Data section =>

::::

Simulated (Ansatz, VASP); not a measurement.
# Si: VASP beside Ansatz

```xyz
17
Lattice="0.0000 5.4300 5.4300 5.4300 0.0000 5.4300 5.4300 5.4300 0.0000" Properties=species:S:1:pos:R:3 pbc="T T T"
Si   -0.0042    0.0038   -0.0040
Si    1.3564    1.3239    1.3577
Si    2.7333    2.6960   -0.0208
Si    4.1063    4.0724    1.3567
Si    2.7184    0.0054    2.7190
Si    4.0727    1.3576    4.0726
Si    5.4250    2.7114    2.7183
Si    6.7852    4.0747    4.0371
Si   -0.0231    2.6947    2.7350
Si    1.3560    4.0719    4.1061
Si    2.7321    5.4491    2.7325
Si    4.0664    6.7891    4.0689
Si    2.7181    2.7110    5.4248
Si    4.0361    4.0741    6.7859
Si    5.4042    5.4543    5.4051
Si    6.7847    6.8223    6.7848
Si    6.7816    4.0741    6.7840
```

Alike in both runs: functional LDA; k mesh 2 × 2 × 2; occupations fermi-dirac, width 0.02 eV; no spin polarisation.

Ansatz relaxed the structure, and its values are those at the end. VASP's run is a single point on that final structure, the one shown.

::::

Start at the first line of the entries and stop at the line with "Alike in both". Retype each of those lines exactly, both ends included.

Answer box =>
Simulated (Ansatz, VASP); not a measurement.
# Si: VASP beside Ansatz

```xyz
17
Lattice="0.0000 5.4300 5.4300 5.4300 0.0000 5.4300 5.4300 5.4300 0.0000" Properties=species:S:1:pos:R:3 pbc="T T T"
Si   -0.0042    0.0038   -0.0040
Si    1.3564    1.3239    1.3577
Si    2.7333    2.6960   -0.0208
Si    4.1063    4.0724    1.3567
Si    2.7184    0.0054    2.7190
Si    4.0727    1.3576    4.0726
Si    5.4250    2.7114    2.7183
Si    6.7852    4.0747    4.0371
Si   -0.0231    2.6947    2.7350
Si    1.3560    4.0719    4.1061
Si    2.7321    5.4491    2.7325
Si    4.0664    6.7891    4.0689
Si    2.7181    2.7110    5.4248
Si    4.0361    4.0741    6.7859
Si    5.4042    5.4543    5.4051
Si    6.7847    6.8223    6.7848
Si    6.7816    4.0741    6.7840
```

Alike in both runs: functional LDA; k mesh 2 × 2 × 2; occupations fermi-dirac, width 0.02 eV; no spin polarisation.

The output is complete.